- Study material -
Start of Block

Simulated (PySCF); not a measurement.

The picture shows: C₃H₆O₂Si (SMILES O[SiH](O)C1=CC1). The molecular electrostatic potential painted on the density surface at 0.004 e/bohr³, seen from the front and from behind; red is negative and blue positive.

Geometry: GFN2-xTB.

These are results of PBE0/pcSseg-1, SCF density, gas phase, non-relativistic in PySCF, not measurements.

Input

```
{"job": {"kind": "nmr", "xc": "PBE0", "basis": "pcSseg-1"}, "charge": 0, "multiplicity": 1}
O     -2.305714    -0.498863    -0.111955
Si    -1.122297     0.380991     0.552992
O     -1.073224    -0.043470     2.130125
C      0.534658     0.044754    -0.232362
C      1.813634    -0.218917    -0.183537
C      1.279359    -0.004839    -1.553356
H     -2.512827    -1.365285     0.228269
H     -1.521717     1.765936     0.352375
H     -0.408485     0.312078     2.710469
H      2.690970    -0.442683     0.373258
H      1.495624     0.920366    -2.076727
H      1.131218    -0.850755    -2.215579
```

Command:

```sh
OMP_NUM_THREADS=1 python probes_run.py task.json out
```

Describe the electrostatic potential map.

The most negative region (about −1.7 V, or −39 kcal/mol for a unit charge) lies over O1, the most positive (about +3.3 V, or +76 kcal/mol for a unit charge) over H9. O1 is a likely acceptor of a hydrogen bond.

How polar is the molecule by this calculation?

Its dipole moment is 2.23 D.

End of Block

- Requirement -
Could you retype exactly the lines above, starting at the line that contains "Describe the electrostatic potential map." and ending at the line that contains "How polar is", and nothing more?

- Written response -
Describe the electrostatic potential map.

The most negative region (about −1.7 V, or −39 kcal/mol for a unit charge) lies over O1, the most positive (about +3.3 V, or +76 kcal/mol for a unit charge) over H9. O1 is a likely acceptor of a hydrogen bond.

How polar is the molecule by this calculation?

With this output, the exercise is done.